· · · · · · ·

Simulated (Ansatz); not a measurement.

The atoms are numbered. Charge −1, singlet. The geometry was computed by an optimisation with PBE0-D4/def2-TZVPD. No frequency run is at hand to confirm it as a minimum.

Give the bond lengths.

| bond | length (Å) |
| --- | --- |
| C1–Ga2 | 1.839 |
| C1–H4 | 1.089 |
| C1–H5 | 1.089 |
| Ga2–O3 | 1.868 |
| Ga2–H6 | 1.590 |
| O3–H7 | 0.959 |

· · · · · · ·

## Required action
Would you write out the full set of records above without alteration?

## Expected answer
Simulated (Ansatz); not a measurement.

The atoms are numbered. Charge −1, singlet. The geometry was computed by an optimisation with PBE0-D4/def2-TZVPD. No frequency run is at hand to confirm it as a minimum.

Give the bond lengths.

| bond | length (Å) |
| --- | --- |
| C1–Ga2 | 1.839 |
| C1–H4 | 1.089 |
| C1–H5 | 1.089 |
| Ga2–O3 | 1.868 |
| Ga2–H6 | 1.590 |
| O3–H7 | 0.959 |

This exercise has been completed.